Extracted entries:
------------------------------------------------

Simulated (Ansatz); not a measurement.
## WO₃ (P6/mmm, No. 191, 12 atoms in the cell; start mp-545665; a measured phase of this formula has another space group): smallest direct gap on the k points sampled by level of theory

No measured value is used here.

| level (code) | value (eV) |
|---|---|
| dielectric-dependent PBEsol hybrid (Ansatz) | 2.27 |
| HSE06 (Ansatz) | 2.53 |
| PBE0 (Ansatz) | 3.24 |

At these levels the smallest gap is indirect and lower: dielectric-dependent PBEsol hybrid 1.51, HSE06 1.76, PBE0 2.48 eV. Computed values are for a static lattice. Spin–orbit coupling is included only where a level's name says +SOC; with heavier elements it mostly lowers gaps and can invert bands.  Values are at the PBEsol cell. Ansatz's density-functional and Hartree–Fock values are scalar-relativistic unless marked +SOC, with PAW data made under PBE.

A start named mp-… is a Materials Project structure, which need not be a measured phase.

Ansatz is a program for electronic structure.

------------------------------------------------

In the data above, repeat exactly each line from the first through the line that contains "A start named", and give nothing else.

Problem solution:
Simulated (Ansatz); not a measurement.
## WO₃ (P6/mmm, No. 191, 12 atoms in the cell; start mp-545665; a measured phase of this formula has another space group): smallest direct gap on the k points sampled by level of theory

No measured value is used here.

| level (code) | value (eV) |
|---|---|
| dielectric-dependent PBEsol hybrid (Ansatz) | 2.27 |
| HSE06 (Ansatz) | 2.53 |
| PBE0 (Ansatz) | 3.24 |

At these levels the smallest gap is indirect and lower: dielectric-dependent PBEsol hybrid 1.51, HSE06 1.76, PBE0 2.48 eV. Computed values are for a static lattice. Spin–orbit coupling is included only where a level's name says +SOC; with heavier elements it mostly lowers gaps and can invert bands.  Values are at the PBEsol cell. Ansatz's density-functional and Hartree–Fock values are scalar-relativistic unless marked +SOC, with PAW data made under PBE.

A start named mp-… is a Materials Project structure, which need not be a measured phase.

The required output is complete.